**Exercise:** Retype word for word the lines of the data below, from the first to the one bearing "### Put them", with that one included.

····················
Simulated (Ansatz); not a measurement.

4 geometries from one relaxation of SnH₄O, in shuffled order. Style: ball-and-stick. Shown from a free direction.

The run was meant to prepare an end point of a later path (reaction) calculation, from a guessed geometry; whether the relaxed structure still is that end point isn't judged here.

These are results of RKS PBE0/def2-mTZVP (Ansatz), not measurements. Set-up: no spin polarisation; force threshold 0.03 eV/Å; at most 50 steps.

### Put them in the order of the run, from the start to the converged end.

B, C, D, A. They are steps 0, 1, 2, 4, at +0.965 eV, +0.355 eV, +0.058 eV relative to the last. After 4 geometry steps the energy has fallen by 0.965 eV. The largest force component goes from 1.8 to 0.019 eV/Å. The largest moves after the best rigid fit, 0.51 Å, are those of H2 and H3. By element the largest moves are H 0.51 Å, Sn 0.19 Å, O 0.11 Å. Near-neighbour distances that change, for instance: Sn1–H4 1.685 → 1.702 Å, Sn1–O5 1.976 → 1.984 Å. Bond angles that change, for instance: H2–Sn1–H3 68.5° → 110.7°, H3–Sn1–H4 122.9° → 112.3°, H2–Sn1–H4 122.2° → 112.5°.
····················

**Exercise result:**
Simulated (Ansatz); not a measurement.

4 geometries from one relaxation of SnH₄O, in shuffled order. Style: ball-and-stick. Shown from a free direction.

The run was meant to prepare an end point of a later path (reaction) calculation, from a guessed geometry; whether the relaxed structure still is that end point isn't judged here.

These are results of RKS PBE0/def2-mTZVP (Ansatz), not measurements. Set-up: no spin polarisation; force threshold 0.03 eV/Å; at most 50 steps.

### Put them in the order of the run, from the start to the converged end.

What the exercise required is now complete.